ENTRIES PROVIDED
------------------------------------------------------------------------

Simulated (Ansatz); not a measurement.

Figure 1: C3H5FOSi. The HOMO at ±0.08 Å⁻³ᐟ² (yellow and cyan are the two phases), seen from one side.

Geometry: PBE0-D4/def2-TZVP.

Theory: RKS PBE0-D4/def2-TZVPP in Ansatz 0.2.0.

------------------------------------------------------------------------

WORK INSTRUCTION
Repeat each of the entries exactly.

TASK RESPONSE
Simulated (Ansatz); not a measurement.

Figure 1: C3H5FOSi. The HOMO at ±0.08 Å⁻³ᐟ² (yellow and cyan are the two phases), seen from one side.

Geometry: PBE0-D4/def2-TZVP.

Theory: RKS PBE0-D4/def2-TZVPP in Ansatz 0.2.0.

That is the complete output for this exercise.